### Requirement
Below are some records; quote exactly the lines from the one that contains "## Bands by" through the one that contains "How far below", inclusive, and no others.

### Recorded information
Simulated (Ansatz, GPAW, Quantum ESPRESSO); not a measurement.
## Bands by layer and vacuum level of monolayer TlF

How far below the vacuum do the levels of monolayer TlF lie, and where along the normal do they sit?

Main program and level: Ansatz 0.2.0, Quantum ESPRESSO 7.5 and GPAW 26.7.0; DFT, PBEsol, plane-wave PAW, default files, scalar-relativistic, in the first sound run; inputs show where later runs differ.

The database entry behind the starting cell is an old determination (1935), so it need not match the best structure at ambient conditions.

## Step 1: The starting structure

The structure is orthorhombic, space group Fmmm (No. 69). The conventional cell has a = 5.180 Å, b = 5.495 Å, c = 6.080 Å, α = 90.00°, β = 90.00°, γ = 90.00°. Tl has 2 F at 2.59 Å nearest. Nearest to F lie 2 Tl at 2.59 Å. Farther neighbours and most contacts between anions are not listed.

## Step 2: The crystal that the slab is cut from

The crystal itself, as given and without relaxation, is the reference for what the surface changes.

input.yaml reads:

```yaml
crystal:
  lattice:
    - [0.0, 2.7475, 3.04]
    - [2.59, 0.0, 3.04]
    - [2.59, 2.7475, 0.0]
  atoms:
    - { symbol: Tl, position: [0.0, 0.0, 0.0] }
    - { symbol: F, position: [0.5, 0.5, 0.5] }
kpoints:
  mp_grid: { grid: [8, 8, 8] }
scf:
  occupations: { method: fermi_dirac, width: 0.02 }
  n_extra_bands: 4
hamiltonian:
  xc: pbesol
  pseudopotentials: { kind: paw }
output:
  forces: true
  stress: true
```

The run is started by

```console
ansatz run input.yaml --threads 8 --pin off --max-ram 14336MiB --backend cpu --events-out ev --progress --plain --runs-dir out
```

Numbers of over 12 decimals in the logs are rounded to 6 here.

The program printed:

### Task output
## Bands by layer and vacuum level of monolayer TlF

How far below the vacuum do the levels of monolayer TlF lie, and where along the normal do they sit?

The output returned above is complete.